**WORK ITEM:**
Your response should consist of every line below, reproduced without alteration.

(SOURCE DATA Opens)

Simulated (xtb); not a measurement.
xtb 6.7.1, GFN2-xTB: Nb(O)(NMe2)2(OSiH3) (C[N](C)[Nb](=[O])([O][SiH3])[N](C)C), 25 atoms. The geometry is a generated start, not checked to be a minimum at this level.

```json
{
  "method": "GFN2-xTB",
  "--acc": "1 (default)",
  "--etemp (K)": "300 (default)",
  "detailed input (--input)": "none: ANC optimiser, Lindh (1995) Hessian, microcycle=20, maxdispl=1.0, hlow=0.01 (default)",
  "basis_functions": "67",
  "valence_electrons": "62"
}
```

(SOURCE DATA Closes)

**RESULT:**
Simulated (xtb); not a measurement.
xtb 6.7.1, GFN2-xTB: Nb(O)(NMe2)2(OSiH3) (C[N](C)[Nb](=[O])([O][SiH3])[N](C)C), 25 atoms. The geometry is a generated start, not checked to be a minimum at this level.

```json
{
  "method": "GFN2-xTB",
  "--acc": "1 (default)",
  "--etemp (K)": "300 (default)",
  "detailed input (--input)": "none: ANC optimiser, Lindh (1995) Hessian, microcycle=20, maxdispl=1.0, hlow=0.01 (default)",
  "basis_functions": "67",
  "valence_electrons": "62"
}
```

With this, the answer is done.